▶ _Extracted material_:
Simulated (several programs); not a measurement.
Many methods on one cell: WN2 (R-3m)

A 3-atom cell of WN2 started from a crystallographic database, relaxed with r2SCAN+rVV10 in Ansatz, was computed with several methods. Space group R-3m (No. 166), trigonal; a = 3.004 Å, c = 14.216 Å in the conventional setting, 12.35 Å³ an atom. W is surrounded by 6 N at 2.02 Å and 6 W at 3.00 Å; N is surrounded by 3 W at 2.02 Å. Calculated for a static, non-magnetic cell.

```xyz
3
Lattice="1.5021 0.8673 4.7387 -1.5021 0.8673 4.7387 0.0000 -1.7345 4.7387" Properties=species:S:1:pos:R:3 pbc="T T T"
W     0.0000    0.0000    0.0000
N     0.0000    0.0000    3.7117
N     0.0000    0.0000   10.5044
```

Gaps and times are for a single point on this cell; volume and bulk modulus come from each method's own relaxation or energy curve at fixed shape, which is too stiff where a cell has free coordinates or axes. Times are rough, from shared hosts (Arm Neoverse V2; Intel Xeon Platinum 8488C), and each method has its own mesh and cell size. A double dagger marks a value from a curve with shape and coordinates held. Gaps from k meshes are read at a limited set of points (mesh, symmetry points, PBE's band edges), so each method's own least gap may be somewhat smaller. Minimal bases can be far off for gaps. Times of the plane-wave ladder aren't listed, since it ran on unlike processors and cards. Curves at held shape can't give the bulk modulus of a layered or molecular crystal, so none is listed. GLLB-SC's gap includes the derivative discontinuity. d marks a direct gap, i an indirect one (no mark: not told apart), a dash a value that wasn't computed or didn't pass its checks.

▶ _Work request_:
Your task is to repeat the records exactly. Begin at their first line and stop after the line containing "Many methods on one cell: WN2 (R-3m)".

▶ _Written reply_:
Simulated (several programs); not a measurement.
Many methods on one cell: WN2 (R-3m)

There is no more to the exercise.